> [Action item]: Exactly the lines from the top of the records below through the one containing "Q: Is the change" must be set down, with no line added or dropped.

^^^^^^^^
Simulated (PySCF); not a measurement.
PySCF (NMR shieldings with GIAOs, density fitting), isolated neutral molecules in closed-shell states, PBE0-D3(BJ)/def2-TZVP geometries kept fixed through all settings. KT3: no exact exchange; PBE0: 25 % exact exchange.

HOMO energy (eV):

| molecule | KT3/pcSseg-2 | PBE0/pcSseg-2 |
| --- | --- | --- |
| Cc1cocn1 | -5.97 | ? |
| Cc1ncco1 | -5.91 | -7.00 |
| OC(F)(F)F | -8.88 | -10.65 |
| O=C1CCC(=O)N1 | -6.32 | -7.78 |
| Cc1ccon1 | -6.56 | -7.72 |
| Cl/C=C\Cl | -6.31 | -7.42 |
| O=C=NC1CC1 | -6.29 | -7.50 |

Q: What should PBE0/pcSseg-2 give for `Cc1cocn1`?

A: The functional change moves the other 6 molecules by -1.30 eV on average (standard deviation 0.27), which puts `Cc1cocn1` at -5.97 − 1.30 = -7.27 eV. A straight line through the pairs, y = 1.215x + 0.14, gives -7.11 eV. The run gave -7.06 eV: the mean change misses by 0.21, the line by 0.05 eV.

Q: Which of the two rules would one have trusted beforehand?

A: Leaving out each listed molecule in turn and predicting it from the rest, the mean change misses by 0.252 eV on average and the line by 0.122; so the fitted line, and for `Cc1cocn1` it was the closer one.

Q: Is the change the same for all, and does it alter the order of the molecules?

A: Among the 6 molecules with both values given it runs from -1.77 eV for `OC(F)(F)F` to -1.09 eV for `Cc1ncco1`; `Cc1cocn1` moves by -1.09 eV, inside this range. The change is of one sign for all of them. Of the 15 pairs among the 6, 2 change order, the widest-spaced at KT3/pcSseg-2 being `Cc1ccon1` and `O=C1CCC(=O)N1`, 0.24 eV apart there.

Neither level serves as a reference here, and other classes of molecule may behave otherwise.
^^^^^^^^

> [Exercise response]:
Simulated (PySCF); not a measurement.
PySCF (NMR shieldings with GIAOs, density fitting), isolated neutral molecules in closed-shell states, PBE0-D3(BJ)/def2-TZVP geometries kept fixed through all settings. KT3: no exact exchange; PBE0: 25 % exact exchange.

HOMO energy (eV):

| molecule | KT3/pcSseg-2 | PBE0/pcSseg-2 |
| --- | --- | --- |
| Cc1cocn1 | -5.97 | ? |
| Cc1ncco1 | -5.91 | -7.00 |
| OC(F)(F)F | -8.88 | -10.65 |
| O=C1CCC(=O)N1 | -6.32 | -7.78 |
| Cc1ccon1 | -6.56 | -7.72 |
| Cl/C=C\Cl | -6.31 | -7.42 |
| O=C=NC1CC1 | -6.29 | -7.50 |

Q: What should PBE0/pcSseg-2 give for `Cc1cocn1`?

A: The functional change moves the other 6 molecules by -1.30 eV on average (standard deviation 0.27), which puts `Cc1cocn1` at -5.97 − 1.30 = -7.27 eV. A straight line through the pairs, y = 1.215x + 0.14, gives -7.11 eV. The run gave -7.06 eV: the mean change misses by 0.21, the line by 0.05 eV.

Q: Which of the two rules would one have trusted beforehand?

A: Leaving out each listed molecule in turn and predicting it from the rest, the mean change misses by 0.252 eV on average and the line by 0.122; so the fitted line, and for `Cc1cocn1` it was the closer one.

Q: Is the change the same for all, and does it alter the order of the molecules?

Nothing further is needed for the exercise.